:: Work item ::
Only the lines from the top of the following listing through the line with "(θ (°), log₁₀" belong in your answer, exactly as written.

▼

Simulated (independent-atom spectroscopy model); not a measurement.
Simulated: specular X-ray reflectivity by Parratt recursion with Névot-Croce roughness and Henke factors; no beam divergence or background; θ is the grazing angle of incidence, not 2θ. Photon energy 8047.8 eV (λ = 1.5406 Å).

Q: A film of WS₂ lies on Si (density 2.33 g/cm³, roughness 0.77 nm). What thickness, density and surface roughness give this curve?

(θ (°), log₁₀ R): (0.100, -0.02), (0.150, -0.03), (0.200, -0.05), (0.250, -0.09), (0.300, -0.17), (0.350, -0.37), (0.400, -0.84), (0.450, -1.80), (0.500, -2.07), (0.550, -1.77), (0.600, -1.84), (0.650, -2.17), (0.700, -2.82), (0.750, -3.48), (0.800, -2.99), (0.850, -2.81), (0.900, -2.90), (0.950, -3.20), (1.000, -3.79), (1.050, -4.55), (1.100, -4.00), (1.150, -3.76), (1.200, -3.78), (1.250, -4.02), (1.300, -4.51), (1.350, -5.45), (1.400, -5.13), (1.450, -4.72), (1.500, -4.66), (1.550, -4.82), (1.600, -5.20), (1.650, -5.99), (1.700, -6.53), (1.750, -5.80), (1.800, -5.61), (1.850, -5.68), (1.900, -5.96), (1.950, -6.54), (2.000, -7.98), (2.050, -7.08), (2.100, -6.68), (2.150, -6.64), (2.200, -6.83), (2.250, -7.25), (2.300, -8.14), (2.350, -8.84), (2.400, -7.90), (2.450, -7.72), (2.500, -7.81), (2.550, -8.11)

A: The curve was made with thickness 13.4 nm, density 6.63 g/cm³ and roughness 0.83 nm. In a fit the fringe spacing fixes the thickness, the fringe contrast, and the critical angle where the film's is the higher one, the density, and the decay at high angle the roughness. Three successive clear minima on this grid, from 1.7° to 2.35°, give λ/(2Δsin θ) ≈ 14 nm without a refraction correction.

▲

:: Written reply ::
Simulated (independent-atom spectroscopy model); not a measurement.
Simulated: specular X-ray reflectivity by Parratt recursion with Névot-Croce roughness and Henke factors; no beam divergence or background; θ is the grazing angle of incidence, not 2θ. Photon energy 8047.8 eV (λ = 1.5406 Å).

Q: A film of WS₂ lies on Si (density 2.33 g/cm³, roughness 0.77 nm). What thickness, density and surface roughness give this curve?

(θ (°), log₁₀ R): (0.100, -0.02), (0.150, -0.03), (0.200, -0.05), (0.250, -0.09), (0.300, -0.17), (0.350, -0.37), (0.400, -0.84), (0.450, -1.80), (0.500, -2.07), (0.550, -1.77), (0.600, -1.84), (0.650, -2.17), (0.700, -2.82), (0.750, -3.48), (0.800, -2.99), (0.850, -2.81), (0.900, -2.90), (0.950, -3.20), (1.000, -3.79), (1.050, -4.55), (1.100, -4.00), (1.150, -3.76), (1.200, -3.78), (1.250, -4.02), (1.300, -4.51), (1.350, -5.45), (1.400, -5.13), (1.450, -4.72), (1.500, -4.66), (1.550, -4.82), (1.600, -5.20), (1.650, -5.99), (1.700, -6.53), (1.750, -5.80), (1.800, -5.61), (1.850, -5.68), (1.900, -5.96), (1.950, -6.54), (2.000, -7.98), (2.050, -7.08), (2.100, -6.68), (2.150, -6.64), (2.200, -6.83), (2.250, -7.25), (2.300, -8.14), (2.350, -8.84), (2.400, -7.90), (2.450, -7.72), (2.500, -7.81), (2.550, -8.11)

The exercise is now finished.